• [WORK REQUEST]: Give the data again exactly, from its opening line through the line in which "Vzz is the sum" appears.

►
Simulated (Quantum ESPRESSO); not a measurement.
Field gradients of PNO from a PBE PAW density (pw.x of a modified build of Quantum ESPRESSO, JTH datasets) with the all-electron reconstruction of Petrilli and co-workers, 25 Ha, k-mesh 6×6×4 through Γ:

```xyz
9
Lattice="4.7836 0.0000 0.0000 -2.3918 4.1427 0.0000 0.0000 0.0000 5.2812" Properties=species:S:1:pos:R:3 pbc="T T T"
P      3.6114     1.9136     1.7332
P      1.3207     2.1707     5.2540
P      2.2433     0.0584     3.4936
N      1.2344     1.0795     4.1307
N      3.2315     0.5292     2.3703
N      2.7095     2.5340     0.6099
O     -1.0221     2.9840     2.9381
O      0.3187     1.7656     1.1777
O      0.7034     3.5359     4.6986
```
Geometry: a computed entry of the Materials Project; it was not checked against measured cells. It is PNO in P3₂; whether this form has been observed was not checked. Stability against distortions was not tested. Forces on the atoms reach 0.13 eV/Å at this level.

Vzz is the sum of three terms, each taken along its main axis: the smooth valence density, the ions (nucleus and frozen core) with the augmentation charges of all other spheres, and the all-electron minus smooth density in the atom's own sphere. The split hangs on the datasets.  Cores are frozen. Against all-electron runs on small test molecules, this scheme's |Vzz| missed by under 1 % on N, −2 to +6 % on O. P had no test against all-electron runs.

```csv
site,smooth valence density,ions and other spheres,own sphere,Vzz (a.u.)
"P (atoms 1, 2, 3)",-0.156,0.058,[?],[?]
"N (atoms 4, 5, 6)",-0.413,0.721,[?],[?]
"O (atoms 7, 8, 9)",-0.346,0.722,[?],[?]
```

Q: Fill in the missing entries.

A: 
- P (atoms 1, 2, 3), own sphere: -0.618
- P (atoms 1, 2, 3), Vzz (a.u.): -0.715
◄

• [EXERCISE SOLUTION]:
Simulated (Quantum ESPRESSO); not a measurement.
Field gradients of PNO from a PBE PAW density (pw.x of a modified build of Quantum ESPRESSO, JTH datasets) with the all-electron reconstruction of Petrilli and co-workers, 25 Ha, k-mesh 6×6×4 through Γ:

```xyz
9
Lattice="4.7836 0.0000 0.0000 -2.3918 4.1427 0.0000 0.0000 0.0000 5.2812" Properties=species:S:1:pos:R:3 pbc="T T T"
P      3.6114     1.9136     1.7332
P      1.3207     2.1707     5.2540
P      2.2433     0.0584     3.4936
N      1.2344     1.0795     4.1307
N      3.2315     0.5292     2.3703
N      2.7095     2.5340     0.6099
O     -1.0221     2.9840     2.9381
O      0.3187     1.7656     1.1777
O      0.7034     3.5359     4.6986
```
Geometry: a computed entry of the Materials Project; it was not checked against measured cells. It is PNO in P3₂; whether this form has been observed was not checked. Stability against distortions was not tested. Forces on the atoms reach 0.13 eV/Å at this level.

Vzz is the sum of three terms, each taken along its main axis: the smooth valence density, the ions (nucleus and frozen core) with the augmentation charges of all other spheres, and the all-electron minus smooth density in the atom's own sphere. The split hangs on the datasets.  Cores are frozen. Against all-electron runs on small test molecules, this scheme's |Vzz| missed by under 1 % on N, −2 to +6 % on O. P had no test against all-electron runs.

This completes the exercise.